(Material provided Opens)
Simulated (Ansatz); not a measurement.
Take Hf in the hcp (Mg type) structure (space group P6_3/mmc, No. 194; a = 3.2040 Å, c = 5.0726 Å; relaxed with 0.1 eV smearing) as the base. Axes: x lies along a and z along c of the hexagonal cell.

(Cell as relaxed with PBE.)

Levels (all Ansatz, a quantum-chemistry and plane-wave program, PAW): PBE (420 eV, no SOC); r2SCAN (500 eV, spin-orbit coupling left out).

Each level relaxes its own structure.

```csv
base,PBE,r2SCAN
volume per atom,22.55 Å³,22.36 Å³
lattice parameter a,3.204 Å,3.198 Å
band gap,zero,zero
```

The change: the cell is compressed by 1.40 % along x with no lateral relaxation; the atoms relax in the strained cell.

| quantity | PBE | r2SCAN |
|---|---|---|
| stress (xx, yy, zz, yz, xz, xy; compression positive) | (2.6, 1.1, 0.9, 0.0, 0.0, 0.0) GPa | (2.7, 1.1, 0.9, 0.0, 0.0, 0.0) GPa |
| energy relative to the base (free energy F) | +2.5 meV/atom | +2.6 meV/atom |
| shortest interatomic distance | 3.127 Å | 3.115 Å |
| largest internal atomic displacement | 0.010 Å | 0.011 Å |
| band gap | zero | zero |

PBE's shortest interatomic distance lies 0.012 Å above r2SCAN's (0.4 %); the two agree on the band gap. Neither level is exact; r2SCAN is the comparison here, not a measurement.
(Material provided Closes)

The records above are to be copied out exactly, line for line.

=== Answer section ===
Simulated (Ansatz); not a measurement.
Take Hf in the hcp (Mg type) structure (space group P6_3/mmc, No. 194; a = 3.2040 Å, c = 5.0726 Å; relaxed with 0.1 eV smearing) as the base. Axes: x lies along a and z along c of the hexagonal cell.

(Cell as relaxed with PBE.)

Levels (all Ansatz, a quantum-chemistry and plane-wave program, PAW): PBE (420 eV, no SOC); r2SCAN (500 eV, spin-orbit coupling left out).

Each level relaxes its own structure.

```csv
base,PBE,r2SCAN
volume per atom,22.55 Å³,22.36 Å³
lattice parameter a,3.204 Å,3.198 Å
band gap,zero,zero
```

The change: the cell is compressed by 1.40 % along x with no lateral relaxation; the atoms relax in the strained cell.

| quantity | PBE | r2SCAN |
|---|---|---|
| stress (xx, yy, zz, yz, xz, xy; compression positive) | (2.6, 1.1, 0.9, 0.0, 0.0, 0.0) GPa | (2.7, 1.1, 0.9, 0.0, 0.0, 0.0) GPa |
| energy relative to the base (free energy F) | +2.5 meV/atom | +2.6 meV/atom |
| shortest interatomic distance | 3.127 Å | 3.115 Å |
| largest internal atomic displacement | 0.010 Å | 0.011 Å |
| band gap | zero | zero |

PBE's shortest interatomic distance lies 0.012 Å above r2SCAN's (0.4 %); the two agree on the band gap. Neither level is exact; r2SCAN is the comparison here, not a measurement.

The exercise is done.